Segment Start: Source information

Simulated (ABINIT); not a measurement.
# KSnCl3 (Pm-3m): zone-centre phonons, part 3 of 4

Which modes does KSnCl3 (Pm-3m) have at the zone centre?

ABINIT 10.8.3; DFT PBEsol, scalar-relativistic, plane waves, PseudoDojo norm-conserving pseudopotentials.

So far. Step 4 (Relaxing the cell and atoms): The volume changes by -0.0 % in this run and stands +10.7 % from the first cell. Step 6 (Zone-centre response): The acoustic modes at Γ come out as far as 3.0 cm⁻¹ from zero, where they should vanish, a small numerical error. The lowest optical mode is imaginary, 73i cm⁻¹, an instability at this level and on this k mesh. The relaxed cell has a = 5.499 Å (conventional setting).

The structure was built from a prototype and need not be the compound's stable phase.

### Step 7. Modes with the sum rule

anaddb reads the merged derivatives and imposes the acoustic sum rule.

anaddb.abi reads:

Segment End: Source information

▶ [Assigned task]:
All of the entries are to be set down again without alteration.

▶ [Task output]:
Simulated (ABINIT); not a measurement.
# KSnCl3 (Pm-3m): zone-centre phonons, part 3 of 4

Which modes does KSnCl3 (Pm-3m) have at the zone centre?

ABINIT 10.8.3; DFT PBEsol, scalar-relativistic, plane waves, PseudoDojo norm-conserving pseudopotentials.

So far. Step 4 (Relaxing the cell and atoms): The volume changes by -0.0 % in this run and stands +10.7 % from the first cell. Step 6 (Zone-centre response): The acoustic modes at Γ come out as far as 3.0 cm⁻¹ from zero, where they should vanish, a small numerical error. The lowest optical mode is imaginary, 73i cm⁻¹, an instability at this level and on this k mesh. The relaxed cell has a = 5.499 Å (conventional setting).

The structure was built from a prototype and need not be the compound's stable phase.

### Step 7. Modes with the sum rule

anaddb reads the merged derivatives and imposes the acoustic sum rule.

anaddb.abi reads:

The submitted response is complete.